Data extracts =>
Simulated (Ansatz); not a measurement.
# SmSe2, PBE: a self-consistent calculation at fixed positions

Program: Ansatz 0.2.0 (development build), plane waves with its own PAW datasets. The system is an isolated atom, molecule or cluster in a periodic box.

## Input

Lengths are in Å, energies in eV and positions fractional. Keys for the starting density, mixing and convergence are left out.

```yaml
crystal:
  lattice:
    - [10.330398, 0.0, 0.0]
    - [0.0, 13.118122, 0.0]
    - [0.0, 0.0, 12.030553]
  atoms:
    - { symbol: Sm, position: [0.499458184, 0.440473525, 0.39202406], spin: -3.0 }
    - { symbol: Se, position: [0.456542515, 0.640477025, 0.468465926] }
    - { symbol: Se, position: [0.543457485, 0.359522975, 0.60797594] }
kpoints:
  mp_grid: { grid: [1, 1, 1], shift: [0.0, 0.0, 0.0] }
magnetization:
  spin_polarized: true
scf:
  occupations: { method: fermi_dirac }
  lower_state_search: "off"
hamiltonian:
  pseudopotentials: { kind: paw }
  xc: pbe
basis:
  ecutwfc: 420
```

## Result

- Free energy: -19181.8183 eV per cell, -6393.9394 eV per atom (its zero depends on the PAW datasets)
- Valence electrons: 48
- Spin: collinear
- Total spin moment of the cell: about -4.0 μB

Work request => What you output must be the lines from the opening of the material above up to and including the line with "- Spin: collinear", reproduced exactly.

Answer area =>
Simulated (Ansatz); not a measurement.
# SmSe2, PBE: a self-consistent calculation at fixed positions

Program: Ansatz 0.2.0 (development build), plane waves with its own PAW datasets. The system is an isolated atom, molecule or cluster in a periodic box.

## Input

Lengths are in Å, energies in eV and positions fractional. Keys for the starting density, mixing and convergence are left out.

```yaml
crystal:
  lattice:
    - [10.330398, 0.0, 0.0]
    - [0.0, 13.118122, 0.0]
    - [0.0, 0.0, 12.030553]
  atoms:
    - { symbol: Sm, position: [0.499458184, 0.440473525, 0.39202406], spin: -3.0 }
    - { symbol: Se, position: [0.456542515, 0.640477025, 0.468465926] }
    - { symbol: Se, position: [0.543457485, 0.359522975, 0.60797594] }
kpoints:
  mp_grid: { grid: [1, 1, 1], shift: [0.0, 0.0, 0.0] }
magnetization:
  spin_polarized: true
scf:
  occupations: { method: fermi_dirac }
  lower_state_search: "off"
hamiltonian:
  pseudopotentials: { kind: paw }
  xc: pbe
basis:
  ecutwfc: 420
```

## Result

- Free energy: -19181.8183 eV per cell, -6393.9394 eV per atom (its zero depends on the PAW datasets)
- Valence electrons: 48
- Spin: collinear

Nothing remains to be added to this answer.